◆ Assigned task
Print the data that follows exactly as it stands, from its first line through the line containing "or after it?", and stop there.

◆ Data extracts
________________________
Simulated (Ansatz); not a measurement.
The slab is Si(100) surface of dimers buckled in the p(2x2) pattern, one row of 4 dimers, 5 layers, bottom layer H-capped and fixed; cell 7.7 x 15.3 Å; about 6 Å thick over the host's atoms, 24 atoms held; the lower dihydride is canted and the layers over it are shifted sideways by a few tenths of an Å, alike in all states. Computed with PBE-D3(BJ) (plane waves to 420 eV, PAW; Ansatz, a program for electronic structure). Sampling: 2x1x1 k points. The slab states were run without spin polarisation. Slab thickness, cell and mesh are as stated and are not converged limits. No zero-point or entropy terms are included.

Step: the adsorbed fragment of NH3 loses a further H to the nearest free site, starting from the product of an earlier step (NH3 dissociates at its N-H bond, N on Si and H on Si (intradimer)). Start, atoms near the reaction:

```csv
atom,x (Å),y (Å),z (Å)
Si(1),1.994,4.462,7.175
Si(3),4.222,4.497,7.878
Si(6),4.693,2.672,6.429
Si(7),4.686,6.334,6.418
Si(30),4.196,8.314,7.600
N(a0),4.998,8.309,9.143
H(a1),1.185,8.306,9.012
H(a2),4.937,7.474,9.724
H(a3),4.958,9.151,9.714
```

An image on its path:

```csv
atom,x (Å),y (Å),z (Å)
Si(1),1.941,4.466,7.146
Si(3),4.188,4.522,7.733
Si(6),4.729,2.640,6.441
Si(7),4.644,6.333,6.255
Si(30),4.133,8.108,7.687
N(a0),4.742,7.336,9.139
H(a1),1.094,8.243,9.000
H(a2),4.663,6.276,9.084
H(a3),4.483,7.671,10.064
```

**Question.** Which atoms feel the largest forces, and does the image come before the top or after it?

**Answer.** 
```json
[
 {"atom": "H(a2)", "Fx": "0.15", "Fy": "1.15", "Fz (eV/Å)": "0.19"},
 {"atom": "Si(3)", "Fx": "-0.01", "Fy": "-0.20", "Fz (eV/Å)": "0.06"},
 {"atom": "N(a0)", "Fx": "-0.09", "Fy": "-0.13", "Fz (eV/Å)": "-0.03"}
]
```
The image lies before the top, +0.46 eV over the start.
________________________

◆ Task output
Simulated (Ansatz); not a measurement.
The slab is Si(100) surface of dimers buckled in the p(2x2) pattern, one row of 4 dimers, 5 layers, bottom layer H-capped and fixed; cell 7.7 x 15.3 Å; about 6 Å thick over the host's atoms, 24 atoms held; the lower dihydride is canted and the layers over it are shifted sideways by a few tenths of an Å, alike in all states. Computed with PBE-D3(BJ) (plane waves to 420 eV, PAW; Ansatz, a program for electronic structure). Sampling: 2x1x1 k points. The slab states were run without spin polarisation. Slab thickness, cell and mesh are as stated and are not converged limits. No zero-point or entropy terms are included.

Step: the adsorbed fragment of NH3 loses a further H to the nearest free site, starting from the product of an earlier step (NH3 dissociates at its N-H bond, N on Si and H on Si (intradimer)). Start, atoms near the reaction:

```csv
atom,x (Å),y (Å),z (Å)
Si(1),1.994,4.462,7.175
Si(3),4.222,4.497,7.878
Si(6),4.693,2.672,6.429
Si(7),4.686,6.334,6.418
Si(30),4.196,8.314,7.600
N(a0),4.998,8.309,9.143
H(a1),1.185,8.306,9.012
H(a2),4.937,7.474,9.724
H(a3),4.958,9.151,9.714
```

An image on its path:

```csv
atom,x (Å),y (Å),z (Å)
Si(1),1.941,4.466,7.146
Si(3),4.188,4.522,7.733
Si(6),4.729,2.640,6.441
Si(7),4.644,6.333,6.255
Si(30),4.133,8.108,7.687
N(a0),4.742,7.336,9.139
H(a1),1.094,8.243,9.000
H(a2),4.663,6.276,9.084
H(a3),4.483,7.671,10.064
```

**Question.** Which atoms feel the largest forces, and does the image come before the top or after it?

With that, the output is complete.